## REQUIREMENT
Every line of the material below, from the top through the line with "### Step 1. The cell of the first run", should be reproduced exactly.

## RECORD EXTRACTS
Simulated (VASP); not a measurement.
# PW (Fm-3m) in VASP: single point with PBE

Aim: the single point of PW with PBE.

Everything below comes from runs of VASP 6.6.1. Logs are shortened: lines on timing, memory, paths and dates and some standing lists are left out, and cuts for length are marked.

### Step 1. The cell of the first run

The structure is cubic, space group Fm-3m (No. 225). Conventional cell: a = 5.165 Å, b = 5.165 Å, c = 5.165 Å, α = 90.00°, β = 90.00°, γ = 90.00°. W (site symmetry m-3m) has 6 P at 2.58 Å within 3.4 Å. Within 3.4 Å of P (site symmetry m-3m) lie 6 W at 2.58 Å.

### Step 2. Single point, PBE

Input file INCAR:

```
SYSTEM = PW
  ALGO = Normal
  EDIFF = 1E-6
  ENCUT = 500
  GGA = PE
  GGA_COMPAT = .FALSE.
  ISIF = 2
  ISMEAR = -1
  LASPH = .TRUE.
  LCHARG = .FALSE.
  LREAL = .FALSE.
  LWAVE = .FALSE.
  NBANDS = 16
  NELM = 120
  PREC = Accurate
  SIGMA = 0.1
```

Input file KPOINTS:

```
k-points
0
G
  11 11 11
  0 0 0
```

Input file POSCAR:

## WORKED SOLUTION
Simulated (VASP); not a measurement.
# PW (Fm-3m) in VASP: single point with PBE

Aim: the single point of PW with PBE.

Everything below comes from runs of VASP 6.6.1. Logs are shortened: lines on timing, memory, paths and dates and some standing lists are left out, and cuts for length are marked.

### Step 1. The cell of the first run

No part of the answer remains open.